| Work order |
Can you give all the records again without altering a single character?

=== Study material ===

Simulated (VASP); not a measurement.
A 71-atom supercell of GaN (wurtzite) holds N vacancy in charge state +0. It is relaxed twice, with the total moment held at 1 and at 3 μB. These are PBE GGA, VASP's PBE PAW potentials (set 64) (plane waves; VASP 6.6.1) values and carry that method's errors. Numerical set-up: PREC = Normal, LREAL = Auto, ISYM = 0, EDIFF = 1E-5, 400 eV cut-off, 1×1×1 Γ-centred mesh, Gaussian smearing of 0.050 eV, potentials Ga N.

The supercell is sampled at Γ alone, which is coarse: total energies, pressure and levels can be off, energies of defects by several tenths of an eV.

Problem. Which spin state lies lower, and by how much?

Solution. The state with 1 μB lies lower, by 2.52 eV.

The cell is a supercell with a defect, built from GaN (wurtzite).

===

| Task answer |
Simulated (VASP); not a measurement.
A 71-atom supercell of GaN (wurtzite) holds N vacancy in charge state +0. It is relaxed twice, with the total moment held at 1 and at 3 μB. These are PBE GGA, VASP's PBE PAW potentials (set 64) (plane waves; VASP 6.6.1) values and carry that method's errors. Numerical set-up: PREC = Normal, LREAL = Auto, ISYM = 0, EDIFF = 1E-5, 400 eV cut-off, 1×1×1 Γ-centred mesh, Gaussian smearing of 0.050 eV, potentials Ga N.

The supercell is sampled at Γ alone, which is coarse: total energies, pressure and levels can be off, energies of defects by several tenths of an eV.

Problem. Which spin state lies lower, and by how much?

Solution. The state with 1 μB lies lower, by 2.52 eV.

The cell is a supercell with a defect, built from GaN (wurtzite).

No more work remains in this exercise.